══════

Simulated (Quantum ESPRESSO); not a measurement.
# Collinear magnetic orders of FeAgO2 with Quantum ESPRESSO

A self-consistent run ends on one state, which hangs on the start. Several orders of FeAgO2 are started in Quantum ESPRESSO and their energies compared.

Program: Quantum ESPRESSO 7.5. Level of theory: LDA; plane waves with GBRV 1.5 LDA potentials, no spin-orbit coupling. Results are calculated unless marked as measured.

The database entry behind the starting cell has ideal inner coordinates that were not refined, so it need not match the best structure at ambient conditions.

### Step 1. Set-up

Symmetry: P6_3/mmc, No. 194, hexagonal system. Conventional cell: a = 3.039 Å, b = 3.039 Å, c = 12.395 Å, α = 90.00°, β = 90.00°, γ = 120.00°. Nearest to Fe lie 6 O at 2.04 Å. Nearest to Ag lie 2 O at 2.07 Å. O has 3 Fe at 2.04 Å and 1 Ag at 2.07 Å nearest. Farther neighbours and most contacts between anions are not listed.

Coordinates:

══════

Work instruction:
An exact copy of all the records above is the required answer.

Response:
Simulated (Quantum ESPRESSO); not a measurement.
# Collinear magnetic orders of FeAgO2 with Quantum ESPRESSO

A self-consistent run ends on one state, which hangs on the start. Several orders of FeAgO2 are started in Quantum ESPRESSO and their energies compared.

Program: Quantum ESPRESSO 7.5. Level of theory: LDA; plane waves with GBRV 1.5 LDA potentials, no spin-orbit coupling. Results are calculated unless marked as measured.

The database entry behind the starting cell has ideal inner coordinates that were not refined, so it need not match the best structure at ambient conditions.

### Step 1. Set-up

Symmetry: P6_3/mmc, No. 194, hexagonal system. Conventional cell: a = 3.039 Å, b = 3.039 Å, c = 12.395 Å, α = 90.00°, β = 90.00°, γ = 120.00°. Nearest to Fe lie 6 O at 2.04 Å. Nearest to Ag lie 2 O at 2.07 Å. O has 3 Fe at 2.04 Å and 1 Ag at 2.07 Å nearest. Farther neighbours and most contacts between anions are not listed.

Coordinates:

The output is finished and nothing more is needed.